## DATASET RECORDS
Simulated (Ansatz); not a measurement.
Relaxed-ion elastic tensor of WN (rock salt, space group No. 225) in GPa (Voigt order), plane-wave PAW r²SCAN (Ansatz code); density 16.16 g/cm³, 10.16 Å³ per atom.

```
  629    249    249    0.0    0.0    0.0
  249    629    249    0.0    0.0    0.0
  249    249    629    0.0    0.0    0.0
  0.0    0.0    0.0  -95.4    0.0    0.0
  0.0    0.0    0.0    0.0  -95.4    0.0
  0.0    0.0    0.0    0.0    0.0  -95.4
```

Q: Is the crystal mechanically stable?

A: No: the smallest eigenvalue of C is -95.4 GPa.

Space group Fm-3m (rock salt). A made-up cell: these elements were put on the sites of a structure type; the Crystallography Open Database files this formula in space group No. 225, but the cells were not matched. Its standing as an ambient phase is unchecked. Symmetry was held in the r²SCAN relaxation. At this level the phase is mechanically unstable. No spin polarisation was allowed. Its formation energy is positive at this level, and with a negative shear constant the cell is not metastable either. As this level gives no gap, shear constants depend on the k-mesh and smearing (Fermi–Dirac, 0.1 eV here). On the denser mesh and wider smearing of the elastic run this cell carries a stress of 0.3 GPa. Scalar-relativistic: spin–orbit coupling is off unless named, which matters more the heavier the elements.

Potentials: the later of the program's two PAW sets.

## REQUIRED ACTION
Within the listing above, extract exactly the lines from the line with "Relaxed-ion elastic tensor" to the line with "Space group Fm-3m", the two named lines included, and no others.

## ANSWER BOX
Relaxed-ion elastic tensor of WN (rock salt, space group No. 225) in GPa (Voigt order), plane-wave PAW r²SCAN (Ansatz code); density 16.16 g/cm³, 10.16 Å³ per atom.

```
  629    249    249    0.0    0.0    0.0
  249    629    249    0.0    0.0    0.0
  249    249    629    0.0    0.0    0.0
  0.0    0.0    0.0  -95.4    0.0    0.0
  0.0    0.0    0.0    0.0  -95.4    0.0
  0.0    0.0    0.0    0.0    0.0  -95.4
```

Q: Is the crystal mechanically stable?

A: No: the smallest eigenvalue of C is -95.4 GPa.

Space group Fm-3m (rock salt). A made-up cell: these elements were put on the sites of a structure type; the Crystallography Open Database files this formula in space group No. 225, but the cells were not matched. Its standing as an ambient phase is unchecked. Symmetry was held in the r²SCAN relaxation. At this level the phase is mechanically unstable. No spin polarisation was allowed. Its formation energy is positive at this level, and with a negative shear constant the cell is not metastable either. As this level gives no gap, shear constants depend on the k-mesh and smearing (Fermi–Dirac, 0.1 eV here). On the denser mesh and wider smearing of the elastic run this cell carries a stress of 0.3 GPa. Scalar-relativistic: spin–orbit coupling is off unless named, which matters more the heavier the elements.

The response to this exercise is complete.